Data supplied:
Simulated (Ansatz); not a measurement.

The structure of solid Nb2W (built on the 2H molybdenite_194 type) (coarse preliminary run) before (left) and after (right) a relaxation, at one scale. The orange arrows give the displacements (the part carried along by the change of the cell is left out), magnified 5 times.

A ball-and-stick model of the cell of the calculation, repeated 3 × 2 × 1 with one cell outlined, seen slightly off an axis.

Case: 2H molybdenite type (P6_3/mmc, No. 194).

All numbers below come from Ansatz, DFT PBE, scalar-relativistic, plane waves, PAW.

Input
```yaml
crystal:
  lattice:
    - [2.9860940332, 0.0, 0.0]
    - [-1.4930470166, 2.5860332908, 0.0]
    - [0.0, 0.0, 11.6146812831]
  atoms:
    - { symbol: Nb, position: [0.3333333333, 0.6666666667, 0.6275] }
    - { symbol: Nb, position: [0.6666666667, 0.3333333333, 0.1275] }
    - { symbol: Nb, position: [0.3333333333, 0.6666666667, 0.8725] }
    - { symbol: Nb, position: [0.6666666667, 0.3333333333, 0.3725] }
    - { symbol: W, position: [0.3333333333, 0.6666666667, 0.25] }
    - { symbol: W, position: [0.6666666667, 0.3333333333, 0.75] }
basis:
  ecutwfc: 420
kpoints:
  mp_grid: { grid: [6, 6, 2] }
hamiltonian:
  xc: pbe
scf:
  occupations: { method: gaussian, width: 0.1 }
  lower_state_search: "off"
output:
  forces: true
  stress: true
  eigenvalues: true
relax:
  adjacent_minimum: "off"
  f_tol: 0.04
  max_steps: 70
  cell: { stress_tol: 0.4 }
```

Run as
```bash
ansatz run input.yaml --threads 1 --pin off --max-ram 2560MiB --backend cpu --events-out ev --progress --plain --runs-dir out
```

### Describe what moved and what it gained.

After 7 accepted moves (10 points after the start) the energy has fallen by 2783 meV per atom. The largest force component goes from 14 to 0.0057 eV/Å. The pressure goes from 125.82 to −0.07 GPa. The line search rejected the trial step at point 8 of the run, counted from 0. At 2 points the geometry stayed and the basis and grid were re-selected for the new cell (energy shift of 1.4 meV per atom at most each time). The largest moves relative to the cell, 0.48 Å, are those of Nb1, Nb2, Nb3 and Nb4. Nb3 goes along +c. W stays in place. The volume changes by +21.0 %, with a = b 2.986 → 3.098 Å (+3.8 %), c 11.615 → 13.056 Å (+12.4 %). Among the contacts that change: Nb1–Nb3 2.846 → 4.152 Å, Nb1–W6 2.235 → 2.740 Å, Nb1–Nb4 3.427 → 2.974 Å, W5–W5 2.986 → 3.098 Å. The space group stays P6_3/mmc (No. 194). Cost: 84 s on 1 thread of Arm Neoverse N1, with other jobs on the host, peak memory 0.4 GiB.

Action item: Stop after the line containing "### Describe what moved and what it gained.": print exactly the lines from the start of the entries above up to it, that line included.

Exercise solution:
Simulated (Ansatz); not a measurement.

The structure of solid Nb2W (built on the 2H molybdenite_194 type) (coarse preliminary run) before (left) and after (right) a relaxation, at one scale. The orange arrows give the displacements (the part carried along by the change of the cell is left out), magnified 5 times.

A ball-and-stick model of the cell of the calculation, repeated 3 × 2 × 1 with one cell outlined, seen slightly off an axis.

Case: 2H molybdenite type (P6_3/mmc, No. 194).

All numbers below come from Ansatz, DFT PBE, scalar-relativistic, plane waves, PAW.

Input
```yaml
crystal:
  lattice:
    - [2.9860940332, 0.0, 0.0]
    - [-1.4930470166, 2.5860332908, 0.0]
    - [0.0, 0.0, 11.6146812831]
  atoms:
    - { symbol: Nb, position: [0.3333333333, 0.6666666667, 0.6275] }
    - { symbol: Nb, position: [0.6666666667, 0.3333333333, 0.1275] }
    - { symbol: Nb, position: [0.3333333333, 0.6666666667, 0.8725] }
    - { symbol: Nb, position: [0.6666666667, 0.3333333333, 0.3725] }
    - { symbol: W, position: [0.3333333333, 0.6666666667, 0.25] }
    - { symbol: W, position: [0.6666666667, 0.3333333333, 0.75] }
basis:
  ecutwfc: 420
kpoints:
  mp_grid: { grid: [6, 6, 2] }
hamiltonian:
  xc: pbe
scf:
  occupations: { method: gaussian, width: 0.1 }
  lower_state_search: "off"
output:
  forces: true
  stress: true
  eigenvalues: true
relax:
  adjacent_minimum: "off"
  f_tol: 0.04
  max_steps: 70
  cell: { stress_tol: 0.4 }
```

Run as
```bash
ansatz run input.yaml --threads 1 --pin off --max-ram 2560MiB --backend cpu --events-out ev --progress --plain --runs-dir out
```

### Describe what moved and what it gained.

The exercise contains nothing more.